Provided material -
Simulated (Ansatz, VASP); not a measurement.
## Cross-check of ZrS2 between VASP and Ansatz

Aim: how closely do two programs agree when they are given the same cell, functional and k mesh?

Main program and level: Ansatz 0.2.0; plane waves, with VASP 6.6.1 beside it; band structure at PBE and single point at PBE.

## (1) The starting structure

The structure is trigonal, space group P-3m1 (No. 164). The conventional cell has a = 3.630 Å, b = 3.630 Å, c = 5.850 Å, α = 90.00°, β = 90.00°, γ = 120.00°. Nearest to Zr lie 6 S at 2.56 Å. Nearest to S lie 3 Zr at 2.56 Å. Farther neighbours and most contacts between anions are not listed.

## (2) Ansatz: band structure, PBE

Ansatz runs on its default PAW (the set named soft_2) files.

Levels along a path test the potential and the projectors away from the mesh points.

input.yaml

Work instruction - The full set of records above must be reproduced exactly in the reply.

Answer section -
Simulated (Ansatz, VASP); not a measurement.
## Cross-check of ZrS2 between VASP and Ansatz

Aim: how closely do two programs agree when they are given the same cell, functional and k mesh?

Main program and level: Ansatz 0.2.0; plane waves, with VASP 6.6.1 beside it; band structure at PBE and single point at PBE.

## (1) The starting structure

The structure is trigonal, space group P-3m1 (No. 164). The conventional cell has a = 3.630 Å, b = 3.630 Å, c = 5.850 Å, α = 90.00°, β = 90.00°, γ = 120.00°. Nearest to Zr lie 6 S at 2.56 Å. Nearest to S lie 3 Zr at 2.56 Å. Farther neighbours and most contacts between anions are not listed.

## (2) Ansatz: band structure, PBE

Ansatz runs on its default PAW (the set named soft_2) files.

Levels along a path test the potential and the projectors away from the mesh points.

input.yaml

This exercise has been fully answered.